- [ASSIGNED TASK]: Give the data again exactly, from its opening line through the line in which "0.35 | -0.49 |" appears.

------------------------------------------------------------
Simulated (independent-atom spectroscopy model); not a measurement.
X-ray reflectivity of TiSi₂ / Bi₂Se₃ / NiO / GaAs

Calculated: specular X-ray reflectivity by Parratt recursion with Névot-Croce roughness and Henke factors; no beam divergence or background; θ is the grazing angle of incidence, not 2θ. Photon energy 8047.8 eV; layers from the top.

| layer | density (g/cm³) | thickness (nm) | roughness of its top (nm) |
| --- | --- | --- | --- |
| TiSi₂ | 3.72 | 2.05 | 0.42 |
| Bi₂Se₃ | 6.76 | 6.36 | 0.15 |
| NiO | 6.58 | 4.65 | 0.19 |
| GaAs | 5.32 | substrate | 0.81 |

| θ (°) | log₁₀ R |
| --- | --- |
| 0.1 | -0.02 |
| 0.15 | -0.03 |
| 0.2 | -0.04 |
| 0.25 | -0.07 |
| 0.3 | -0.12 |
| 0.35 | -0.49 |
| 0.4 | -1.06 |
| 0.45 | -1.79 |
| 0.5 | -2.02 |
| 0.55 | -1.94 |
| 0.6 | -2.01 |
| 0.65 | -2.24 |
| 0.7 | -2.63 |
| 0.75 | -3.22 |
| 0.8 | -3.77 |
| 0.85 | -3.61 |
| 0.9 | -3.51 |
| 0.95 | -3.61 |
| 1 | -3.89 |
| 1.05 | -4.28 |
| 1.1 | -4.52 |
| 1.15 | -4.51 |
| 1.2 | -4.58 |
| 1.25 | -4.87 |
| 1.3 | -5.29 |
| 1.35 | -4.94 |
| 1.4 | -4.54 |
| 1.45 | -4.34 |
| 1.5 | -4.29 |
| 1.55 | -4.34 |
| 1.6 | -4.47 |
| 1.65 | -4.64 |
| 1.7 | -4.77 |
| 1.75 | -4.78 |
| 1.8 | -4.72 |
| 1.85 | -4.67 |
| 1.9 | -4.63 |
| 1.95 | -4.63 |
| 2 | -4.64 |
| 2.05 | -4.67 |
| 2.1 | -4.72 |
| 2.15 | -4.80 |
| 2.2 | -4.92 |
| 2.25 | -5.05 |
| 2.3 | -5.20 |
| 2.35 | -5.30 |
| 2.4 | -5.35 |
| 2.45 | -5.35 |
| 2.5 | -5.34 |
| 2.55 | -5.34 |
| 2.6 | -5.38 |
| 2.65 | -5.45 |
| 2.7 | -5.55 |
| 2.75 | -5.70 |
------------------------------------------------------------

- [RESULT]:
Simulated (independent-atom spectroscopy model); not a measurement.
X-ray reflectivity of TiSi₂ / Bi₂Se₃ / NiO / GaAs

Calculated: specular X-ray reflectivity by Parratt recursion with Névot-Croce roughness and Henke factors; no beam divergence or background; θ is the grazing angle of incidence, not 2θ. Photon energy 8047.8 eV; layers from the top.

| layer | density (g/cm³) | thickness (nm) | roughness of its top (nm) |
| --- | --- | --- | --- |
| TiSi₂ | 3.72 | 2.05 | 0.42 |
| Bi₂Se₃ | 6.76 | 6.36 | 0.15 |
| NiO | 6.58 | 4.65 | 0.19 |
| GaAs | 5.32 | substrate | 0.81 |

| θ (°) | log₁₀ R |
| --- | --- |
| 0.1 | -0.02 |
| 0.15 | -0.03 |
| 0.2 | -0.04 |
| 0.25 | -0.07 |
| 0.3 | -0.12 |
| 0.35 | -0.49 |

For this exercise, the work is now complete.